* * * * * * * * *

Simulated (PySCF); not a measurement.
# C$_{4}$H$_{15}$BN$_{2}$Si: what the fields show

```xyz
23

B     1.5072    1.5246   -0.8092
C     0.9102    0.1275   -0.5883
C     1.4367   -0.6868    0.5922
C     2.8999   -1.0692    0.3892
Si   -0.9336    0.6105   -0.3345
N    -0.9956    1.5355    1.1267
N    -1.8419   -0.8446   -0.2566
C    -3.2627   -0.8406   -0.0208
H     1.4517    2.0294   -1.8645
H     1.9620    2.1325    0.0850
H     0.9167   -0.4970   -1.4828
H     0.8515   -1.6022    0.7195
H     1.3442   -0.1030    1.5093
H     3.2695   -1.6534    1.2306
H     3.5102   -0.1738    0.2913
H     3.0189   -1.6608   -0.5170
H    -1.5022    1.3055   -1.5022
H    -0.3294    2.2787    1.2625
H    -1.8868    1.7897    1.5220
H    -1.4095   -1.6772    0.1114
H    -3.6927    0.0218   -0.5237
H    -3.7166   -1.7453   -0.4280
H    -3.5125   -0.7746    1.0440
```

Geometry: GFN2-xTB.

* * * * * * * * *

■ Action item ■
Retype the complete listing verbatim.

■ Response ■
Simulated (PySCF); not a measurement.
# C$_{4}$H$_{15}$BN$_{2}$Si: what the fields show

```xyz
23

B     1.5072    1.5246   -0.8092
C     0.9102    0.1275   -0.5883
C     1.4367   -0.6868    0.5922
C     2.8999   -1.0692    0.3892
Si   -0.9336    0.6105   -0.3345
N    -0.9956    1.5355    1.1267
N    -1.8419   -0.8446   -0.2566
C    -3.2627   -0.8406   -0.0208
H     1.4517    2.0294   -1.8645
H     1.9620    2.1325    0.0850
H     0.9167   -0.4970   -1.4828
H     0.8515   -1.6022    0.7195
H     1.3442   -0.1030    1.5093
H     3.2695   -1.6534    1.2306
H     3.5102   -0.1738    0.2913
H     3.0189   -1.6608   -0.5170
H    -1.5022    1.3055   -1.5022
H    -0.3294    2.2787    1.2625
H    -1.8868    1.7897    1.5220
H    -1.4095   -1.6772    0.1114
H    -3.6927    0.0218   -0.5237
H    -3.7166   -1.7453   -0.4280
H    -3.5125   -0.7746    1.0440
```

Geometry: GFN2-xTB.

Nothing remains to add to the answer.